- **BRIEF**
For each line below, write it out exactly as it appears.

- - - - - - -

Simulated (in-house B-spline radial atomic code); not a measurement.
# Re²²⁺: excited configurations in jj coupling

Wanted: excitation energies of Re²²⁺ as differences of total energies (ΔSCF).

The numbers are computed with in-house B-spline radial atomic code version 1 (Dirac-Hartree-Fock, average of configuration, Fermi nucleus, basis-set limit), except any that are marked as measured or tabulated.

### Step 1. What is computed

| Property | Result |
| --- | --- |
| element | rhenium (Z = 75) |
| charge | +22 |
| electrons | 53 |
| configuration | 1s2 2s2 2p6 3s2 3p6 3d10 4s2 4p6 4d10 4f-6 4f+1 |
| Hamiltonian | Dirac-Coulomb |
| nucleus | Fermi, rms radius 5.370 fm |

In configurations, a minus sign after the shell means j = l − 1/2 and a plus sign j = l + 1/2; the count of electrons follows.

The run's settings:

- - - - - - -

- **TASK ANSWER**
Simulated (in-house B-spline radial atomic code); not a measurement.
# Re²²⁺: excited configurations in jj coupling

Wanted: excitation energies of Re²²⁺ as differences of total energies (ΔSCF).

The numbers are computed with in-house B-spline radial atomic code version 1 (Dirac-Hartree-Fock, average of configuration, Fermi nucleus, basis-set limit), except any that are marked as measured or tabulated.

### Step 1. What is computed

| Property | Result |
| --- | --- |
| element | rhenium (Z = 75) |
| charge | +22 |
| electrons | 53 |
| configuration | 1s2 2s2 2p6 3s2 3p6 3d10 4s2 4p6 4d10 4f-6 4f+1 |
| Hamiltonian | Dirac-Coulomb |
| nucleus | Fermi, rms radius 5.370 fm |

In configurations, a minus sign after the shell means j = l − 1/2 and a plus sign j = l + 1/2; the count of electrons follows.

The run's settings:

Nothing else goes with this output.